▶ [DATASET CONTENT]:
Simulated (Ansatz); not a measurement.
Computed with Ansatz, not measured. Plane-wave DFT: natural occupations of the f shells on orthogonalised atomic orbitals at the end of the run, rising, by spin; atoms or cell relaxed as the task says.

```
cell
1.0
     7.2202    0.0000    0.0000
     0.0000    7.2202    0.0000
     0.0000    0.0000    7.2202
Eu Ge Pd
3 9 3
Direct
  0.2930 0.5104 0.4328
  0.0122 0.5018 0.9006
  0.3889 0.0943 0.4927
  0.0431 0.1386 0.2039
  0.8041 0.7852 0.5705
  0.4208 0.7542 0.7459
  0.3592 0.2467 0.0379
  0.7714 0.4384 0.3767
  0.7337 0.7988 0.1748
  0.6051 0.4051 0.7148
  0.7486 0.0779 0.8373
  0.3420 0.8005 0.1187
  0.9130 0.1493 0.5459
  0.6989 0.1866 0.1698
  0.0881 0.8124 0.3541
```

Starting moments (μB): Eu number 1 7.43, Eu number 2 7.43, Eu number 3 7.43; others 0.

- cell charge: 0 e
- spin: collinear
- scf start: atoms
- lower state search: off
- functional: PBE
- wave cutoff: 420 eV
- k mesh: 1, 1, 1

▶ [WORK ITEM]: Every line from the start of the listing through the line with "- wave cutoff: 420 eV" should be reproduced exactly, and no other line.

▶ [ANSWER AREA]:
Simulated (Ansatz); not a measurement.
Computed with Ansatz, not measured. Plane-wave DFT: natural occupations of the f shells on orthogonalised atomic orbitals at the end of the run, rising, by spin; atoms or cell relaxed as the task says.

```
cell
1.0
     7.2202    0.0000    0.0000
     0.0000    7.2202    0.0000
     0.0000    0.0000    7.2202
Eu Ge Pd
3 9 3
Direct
  0.2930 0.5104 0.4328
  0.0122 0.5018 0.9006
  0.3889 0.0943 0.4927
  0.0431 0.1386 0.2039
  0.8041 0.7852 0.5705
  0.4208 0.7542 0.7459
  0.3592 0.2467 0.0379
  0.7714 0.4384 0.3767
  0.7337 0.7988 0.1748
  0.6051 0.4051 0.7148
  0.7486 0.0779 0.8373
  0.3420 0.8005 0.1187
  0.9130 0.1493 0.5459
  0.6989 0.1866 0.1698
  0.0881 0.8124 0.3541
```

Starting moments (μB): Eu number 1 7.43, Eu number 2 7.43, Eu number 3 7.43; others 0.

- cell charge: 0 e
- spin: collinear
- scf start: atoms
- lower state search: off
- functional: PBE
- wave cutoff: 420 eV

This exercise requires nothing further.